## Activity
Could you write out the whole listing exactly as it appears?

---*---

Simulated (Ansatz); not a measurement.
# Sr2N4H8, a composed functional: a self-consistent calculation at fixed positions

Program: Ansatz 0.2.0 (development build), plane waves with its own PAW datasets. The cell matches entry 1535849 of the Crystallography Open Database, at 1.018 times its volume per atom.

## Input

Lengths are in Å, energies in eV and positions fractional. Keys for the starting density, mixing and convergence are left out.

---*---

## Answer space
Simulated (Ansatz); not a measurement.
# Sr2N4H8, a composed functional: a self-consistent calculation at fixed positions

Program: Ansatz 0.2.0 (development build), plane waves with its own PAW datasets. The cell matches entry 1535849 of the Crystallography Open Database, at 1.018 times its volume per atom.

## Input

Lengths are in Å, energies in eV and positions fractional. Keys for the starting density, mixing and convergence are left out.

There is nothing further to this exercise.